__Assigned task__.
Counting the line with "Records of electronic-structure calculations." as the last one, copy out the lines of the data exactly from the first onward.

__Information shown__.
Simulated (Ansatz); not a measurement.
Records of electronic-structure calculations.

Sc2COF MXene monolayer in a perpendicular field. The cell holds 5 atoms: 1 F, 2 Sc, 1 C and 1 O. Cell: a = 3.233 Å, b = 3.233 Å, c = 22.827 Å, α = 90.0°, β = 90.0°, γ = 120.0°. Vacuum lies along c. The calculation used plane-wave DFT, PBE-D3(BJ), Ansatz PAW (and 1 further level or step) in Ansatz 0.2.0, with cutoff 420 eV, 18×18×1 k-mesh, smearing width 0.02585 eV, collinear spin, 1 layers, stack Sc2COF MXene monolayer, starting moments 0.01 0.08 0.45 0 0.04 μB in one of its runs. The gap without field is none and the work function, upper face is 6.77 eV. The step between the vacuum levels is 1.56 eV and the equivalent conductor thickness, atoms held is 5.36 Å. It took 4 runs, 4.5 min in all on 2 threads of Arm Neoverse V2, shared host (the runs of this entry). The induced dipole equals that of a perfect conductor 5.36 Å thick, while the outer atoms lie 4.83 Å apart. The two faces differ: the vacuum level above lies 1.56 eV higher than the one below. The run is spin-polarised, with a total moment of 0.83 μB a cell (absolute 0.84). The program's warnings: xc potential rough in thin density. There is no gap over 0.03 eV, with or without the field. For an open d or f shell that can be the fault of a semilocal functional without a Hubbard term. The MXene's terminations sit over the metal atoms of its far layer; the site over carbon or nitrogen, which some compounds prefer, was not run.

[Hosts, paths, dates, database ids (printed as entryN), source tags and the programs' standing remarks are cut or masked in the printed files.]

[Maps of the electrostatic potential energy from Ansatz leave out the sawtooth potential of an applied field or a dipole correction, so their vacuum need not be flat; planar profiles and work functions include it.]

__Response box__.
Simulated (Ansatz); not a measurement.
Records of electronic-structure calculations.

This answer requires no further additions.